## Activity
Once the line containing "5 | 13.00 |" has been written out, stop; until then, restate each line of the entries below word for word from the first.

## Provided information
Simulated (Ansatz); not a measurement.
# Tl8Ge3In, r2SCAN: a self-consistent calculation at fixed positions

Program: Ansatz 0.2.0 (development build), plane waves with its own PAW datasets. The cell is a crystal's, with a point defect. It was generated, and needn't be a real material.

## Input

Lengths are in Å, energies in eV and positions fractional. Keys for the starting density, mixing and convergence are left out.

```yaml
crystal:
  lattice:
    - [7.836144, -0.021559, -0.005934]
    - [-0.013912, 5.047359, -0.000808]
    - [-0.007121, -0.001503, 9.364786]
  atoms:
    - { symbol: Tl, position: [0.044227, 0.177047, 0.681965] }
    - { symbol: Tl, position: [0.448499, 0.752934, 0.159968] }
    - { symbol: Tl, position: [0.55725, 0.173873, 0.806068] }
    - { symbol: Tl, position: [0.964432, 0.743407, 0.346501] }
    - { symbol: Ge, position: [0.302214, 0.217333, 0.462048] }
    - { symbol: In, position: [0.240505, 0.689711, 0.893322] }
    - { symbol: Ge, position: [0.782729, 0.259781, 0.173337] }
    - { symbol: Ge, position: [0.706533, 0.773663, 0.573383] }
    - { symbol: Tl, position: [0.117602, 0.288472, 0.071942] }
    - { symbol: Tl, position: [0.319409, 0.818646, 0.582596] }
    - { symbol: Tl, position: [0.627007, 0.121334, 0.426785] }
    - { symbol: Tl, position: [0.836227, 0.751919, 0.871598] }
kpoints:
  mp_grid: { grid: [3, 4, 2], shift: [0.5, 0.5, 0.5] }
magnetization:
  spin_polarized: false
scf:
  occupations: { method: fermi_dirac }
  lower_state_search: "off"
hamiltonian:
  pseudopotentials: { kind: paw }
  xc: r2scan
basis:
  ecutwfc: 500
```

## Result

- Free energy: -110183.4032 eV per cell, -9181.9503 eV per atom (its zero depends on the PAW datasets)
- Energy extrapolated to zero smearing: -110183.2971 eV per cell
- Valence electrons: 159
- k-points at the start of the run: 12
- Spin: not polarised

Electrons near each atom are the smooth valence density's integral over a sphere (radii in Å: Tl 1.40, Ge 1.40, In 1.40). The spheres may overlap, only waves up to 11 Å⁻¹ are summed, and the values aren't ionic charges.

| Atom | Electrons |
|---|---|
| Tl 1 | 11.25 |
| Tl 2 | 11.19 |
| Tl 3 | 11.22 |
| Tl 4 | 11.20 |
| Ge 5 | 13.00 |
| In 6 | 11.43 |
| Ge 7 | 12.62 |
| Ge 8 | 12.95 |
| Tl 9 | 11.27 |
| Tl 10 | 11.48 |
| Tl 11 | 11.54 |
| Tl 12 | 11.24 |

## Written answer
Simulated (Ansatz); not a measurement.
# Tl8Ge3In, r2SCAN: a self-consistent calculation at fixed positions

Program: Ansatz 0.2.0 (development build), plane waves with its own PAW datasets. The cell is a crystal's, with a point defect. It was generated, and needn't be a real material.

## Input

Lengths are in Å, energies in eV and positions fractional. Keys for the starting density, mixing and convergence are left out.

```yaml
crystal:
  lattice:
    - [7.836144, -0.021559, -0.005934]
    - [-0.013912, 5.047359, -0.000808]
    - [-0.007121, -0.001503, 9.364786]
  atoms:
    - { symbol: Tl, position: [0.044227, 0.177047, 0.681965] }
    - { symbol: Tl, position: [0.448499, 0.752934, 0.159968] }
    - { symbol: Tl, position: [0.55725, 0.173873, 0.806068] }
    - { symbol: Tl, position: [0.964432, 0.743407, 0.346501] }
    - { symbol: Ge, position: [0.302214, 0.217333, 0.462048] }
    - { symbol: In, position: [0.240505, 0.689711, 0.893322] }
    - { symbol: Ge, position: [0.782729, 0.259781, 0.173337] }
    - { symbol: Ge, position: [0.706533, 0.773663, 0.573383] }
    - { symbol: Tl, position: [0.117602, 0.288472, 0.071942] }
    - { symbol: Tl, position: [0.319409, 0.818646, 0.582596] }
    - { symbol: Tl, position: [0.627007, 0.121334, 0.426785] }
    - { symbol: Tl, position: [0.836227, 0.751919, 0.871598] }
kpoints:
  mp_grid: { grid: [3, 4, 2], shift: [0.5, 0.5, 0.5] }
magnetization:
  spin_polarized: false
scf:
  occupations: { method: fermi_dirac }
  lower_state_search: "off"
hamiltonian:
  pseudopotentials: { kind: paw }
  xc: r2scan
basis:
  ecutwfc: 500
```

## Result

- Free energy: -110183.4032 eV per cell, -9181.9503 eV per atom (its zero depends on the PAW datasets)
- Energy extrapolated to zero smearing: -110183.2971 eV per cell
- Valence electrons: 159
- k-points at the start of the run: 12
- Spin: not polarised

Electrons near each atom are the smooth valence density's integral over a sphere (radii in Å: Tl 1.40, Ge 1.40, In 1.40). The spheres may overlap, only waves up to 11 Å⁻¹ are summed, and the values aren't ionic charges.

| Atom | Electrons |
|---|---|
| Tl 1 | 11.25 |
| Tl 2 | 11.19 |
| Tl 3 | 11.22 |
| Tl 4 | 11.20 |
| Ge 5 | 13.00 |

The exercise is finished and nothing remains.